━━━ Given information ━━━

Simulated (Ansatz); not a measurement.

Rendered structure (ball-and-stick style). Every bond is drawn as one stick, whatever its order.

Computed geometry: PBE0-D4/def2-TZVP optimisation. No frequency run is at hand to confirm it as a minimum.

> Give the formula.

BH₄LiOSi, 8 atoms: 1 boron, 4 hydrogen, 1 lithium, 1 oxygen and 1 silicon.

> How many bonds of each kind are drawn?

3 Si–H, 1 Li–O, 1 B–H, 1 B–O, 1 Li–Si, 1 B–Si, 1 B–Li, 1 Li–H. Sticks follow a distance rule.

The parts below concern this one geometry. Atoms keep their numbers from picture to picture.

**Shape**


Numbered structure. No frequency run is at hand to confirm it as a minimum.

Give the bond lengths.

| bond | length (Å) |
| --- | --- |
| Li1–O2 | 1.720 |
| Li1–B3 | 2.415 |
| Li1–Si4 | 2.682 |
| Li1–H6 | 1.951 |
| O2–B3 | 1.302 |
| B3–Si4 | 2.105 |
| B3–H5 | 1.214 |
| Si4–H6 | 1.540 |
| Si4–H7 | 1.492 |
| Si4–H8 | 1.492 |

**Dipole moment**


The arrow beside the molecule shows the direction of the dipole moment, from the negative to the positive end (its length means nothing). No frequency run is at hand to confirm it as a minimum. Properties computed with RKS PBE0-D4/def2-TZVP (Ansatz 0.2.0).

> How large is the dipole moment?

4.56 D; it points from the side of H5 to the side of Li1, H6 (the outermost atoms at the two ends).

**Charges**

━━━

Work request » Beginning at the line above that contains "B3–H5 | 1.214 |", return each line exactly through the line that contains "the dipole moment?", and no others.

Task response »
| B3–H5 | 1.214 |
| Si4–H6 | 1.540 |
| Si4–H7 | 1.492 |
| Si4–H8 | 1.492 |

**Dipole moment**


The arrow beside the molecule shows the direction of the dipole moment, from the negative to the positive end (its length means nothing). No frequency run is at hand to confirm it as a minimum. Properties computed with RKS PBE0-D4/def2-TZVP (Ansatz 0.2.0).

> How large is the dipole moment?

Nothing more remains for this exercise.